Brief -
From the first line to the last, reproduce the material exactly.

[Start of section]
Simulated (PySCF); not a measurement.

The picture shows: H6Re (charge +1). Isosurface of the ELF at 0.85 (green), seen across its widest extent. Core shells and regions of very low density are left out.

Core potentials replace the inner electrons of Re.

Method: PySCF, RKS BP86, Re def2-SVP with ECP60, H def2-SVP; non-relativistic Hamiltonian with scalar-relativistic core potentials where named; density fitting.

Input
[End of section]

Response box -
Simulated (PySCF); not a measurement.

The picture shows: H6Re (charge +1). Isosurface of the ELF at 0.85 (green), seen across its widest extent. Core shells and regions of very low density are left out.

Core potentials replace the inner electrons of Re.

Method: PySCF, RKS BP86, Re def2-SVP with ECP60, H def2-SVP; non-relativistic Hamiltonian with scalar-relativistic core potentials where named; density fitting.

Input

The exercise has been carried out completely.